_Brief_: Could you output all of the records below exactly as they appear?

_Given entries_:
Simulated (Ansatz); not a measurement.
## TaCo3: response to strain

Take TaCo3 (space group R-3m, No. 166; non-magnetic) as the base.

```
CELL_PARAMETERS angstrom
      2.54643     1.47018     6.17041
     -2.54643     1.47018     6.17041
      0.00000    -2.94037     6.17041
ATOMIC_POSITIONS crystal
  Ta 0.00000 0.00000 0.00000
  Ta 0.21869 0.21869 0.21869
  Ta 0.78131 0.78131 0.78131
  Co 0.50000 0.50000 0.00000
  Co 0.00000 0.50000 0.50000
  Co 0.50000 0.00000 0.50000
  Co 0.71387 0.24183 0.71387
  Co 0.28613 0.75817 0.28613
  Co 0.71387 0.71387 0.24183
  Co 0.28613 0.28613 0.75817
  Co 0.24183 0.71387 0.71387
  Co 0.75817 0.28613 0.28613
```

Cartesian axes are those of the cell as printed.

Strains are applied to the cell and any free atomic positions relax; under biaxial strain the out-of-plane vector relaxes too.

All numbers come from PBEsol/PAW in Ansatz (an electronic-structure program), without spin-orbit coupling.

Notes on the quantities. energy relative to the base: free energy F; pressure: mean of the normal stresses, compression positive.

_Exercise result_:
Simulated (Ansatz); not a measurement.
## TaCo3: response to strain

Take TaCo3 (space group R-3m, No. 166; non-magnetic) as the base.

```
CELL_PARAMETERS angstrom
      2.54643     1.47018     6.17041
     -2.54643     1.47018     6.17041
      0.00000    -2.94037     6.17041
ATOMIC_POSITIONS crystal
  Ta 0.00000 0.00000 0.00000
  Ta 0.21869 0.21869 0.21869
  Ta 0.78131 0.78131 0.78131
  Co 0.50000 0.50000 0.00000
  Co 0.00000 0.50000 0.50000
  Co 0.50000 0.00000 0.50000
  Co 0.71387 0.24183 0.71387
  Co 0.28613 0.75817 0.28613
  Co 0.71387 0.71387 0.24183
  Co 0.28613 0.28613 0.75817
  Co 0.24183 0.71387 0.71387
  Co 0.75817 0.28613 0.28613
```

Cartesian axes are those of the cell as printed.

Strains are applied to the cell and any free atomic positions relax; under biaxial strain the out-of-plane vector relaxes too.

All numbers come from PBEsol/PAW in Ansatz (an electronic-structure program), without spin-orbit coupling.

Notes on the quantities. energy relative to the base: free energy F; pressure: mean of the normal stresses, compression positive.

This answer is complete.